Dataset:

##########

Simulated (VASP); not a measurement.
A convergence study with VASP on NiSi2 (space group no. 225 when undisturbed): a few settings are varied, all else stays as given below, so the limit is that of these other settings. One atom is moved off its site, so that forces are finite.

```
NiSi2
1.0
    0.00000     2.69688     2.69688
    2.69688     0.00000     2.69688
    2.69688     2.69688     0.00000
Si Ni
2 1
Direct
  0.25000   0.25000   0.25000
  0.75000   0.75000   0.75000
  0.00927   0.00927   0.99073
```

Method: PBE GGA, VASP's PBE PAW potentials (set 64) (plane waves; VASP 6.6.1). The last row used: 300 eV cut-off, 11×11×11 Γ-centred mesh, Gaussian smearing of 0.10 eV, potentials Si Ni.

##########

Copy the material above, keeping every line exactly as it stands.

Simulated (VASP); not a measurement.
A convergence study with VASP on NiSi2 (space group no. 225 when undisturbed): a few settings are varied, all else stays as given below, so the limit is that of these other settings. One atom is moved off its site, so that forces are finite.

```
NiSi2
1.0
    0.00000     2.69688     2.69688
    2.69688     0.00000     2.69688
    2.69688     2.69688     0.00000
Si Ni
2 1
Direct
  0.25000   0.25000   0.25000
  0.75000   0.75000   0.75000
  0.00927   0.00927   0.99073
```

Method: PBE GGA, VASP's PBE PAW potentials (set 64) (plane waves; VASP 6.6.1). The last row used: 300 eV cut-off, 11×11×11 Γ-centred mesh, Gaussian smearing of 0.10 eV, potentials Si Ni.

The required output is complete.